**Activity**
Your answer should be the records, restated word for word.

◇ ◇ ◇ ◇ ◇

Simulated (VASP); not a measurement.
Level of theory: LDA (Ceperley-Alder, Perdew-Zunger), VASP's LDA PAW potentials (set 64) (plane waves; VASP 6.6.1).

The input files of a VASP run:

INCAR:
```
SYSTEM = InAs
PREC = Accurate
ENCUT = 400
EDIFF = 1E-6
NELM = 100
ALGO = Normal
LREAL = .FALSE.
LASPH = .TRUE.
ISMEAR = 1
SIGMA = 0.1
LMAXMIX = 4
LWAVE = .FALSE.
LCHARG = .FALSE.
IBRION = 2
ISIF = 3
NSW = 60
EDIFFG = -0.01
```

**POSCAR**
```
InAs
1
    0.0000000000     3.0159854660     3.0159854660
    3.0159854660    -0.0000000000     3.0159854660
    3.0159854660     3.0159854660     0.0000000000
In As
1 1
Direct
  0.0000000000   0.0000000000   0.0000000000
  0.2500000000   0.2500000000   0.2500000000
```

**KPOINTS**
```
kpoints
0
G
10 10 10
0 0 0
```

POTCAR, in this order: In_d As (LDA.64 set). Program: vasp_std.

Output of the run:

◇ ◇ ◇ ◇ ◇

**Answer box**
Simulated (VASP); not a measurement.
Level of theory: LDA (Ceperley-Alder, Perdew-Zunger), VASP's LDA PAW potentials (set 64) (plane waves; VASP 6.6.1).

The input files of a VASP run:

INCAR:
```
SYSTEM = InAs
PREC = Accurate
ENCUT = 400
EDIFF = 1E-6
NELM = 100
ALGO = Normal
LREAL = .FALSE.
LASPH = .TRUE.
ISMEAR = 1
SIGMA = 0.1
LMAXMIX = 4
LWAVE = .FALSE.
LCHARG = .FALSE.
IBRION = 2
ISIF = 3
NSW = 60
EDIFFG = -0.01
```

**POSCAR**
```
InAs
1
    0.0000000000     3.0159854660     3.0159854660
    3.0159854660    -0.0000000000     3.0159854660
    3.0159854660     3.0159854660     0.0000000000
In As
1 1
Direct
  0.0000000000   0.0000000000   0.0000000000
  0.2500000000   0.2500000000   0.2500000000
```

**KPOINTS**
```
kpoints
0
G
10 10 10
0 0 0
```

POTCAR, in this order: In_d As (LDA.64 set). Program: vasp_std.

Output of the run:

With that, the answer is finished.